▸ DATA FOR ANALYSIS:
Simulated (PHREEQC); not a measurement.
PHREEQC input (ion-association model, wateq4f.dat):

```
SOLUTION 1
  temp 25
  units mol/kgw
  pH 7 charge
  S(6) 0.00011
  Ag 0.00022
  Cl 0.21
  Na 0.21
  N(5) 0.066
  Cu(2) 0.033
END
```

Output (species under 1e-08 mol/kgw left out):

▸ ASSIGNMENT: Using the listing above, write every line out again exactly.

▸ EXERCISE RESULT:
Simulated (PHREEQC); not a measurement.
PHREEQC input (ion-association model, wateq4f.dat):

```
SOLUTION 1
  temp 25
  units mol/kgw
  pH 7 charge
  S(6) 0.00011
  Ag 0.00022
  Cl 0.21
  Na 0.21
  N(5) 0.066
  Cu(2) 0.033
END
```

Output (species under 1e-08 mol/kgw left out):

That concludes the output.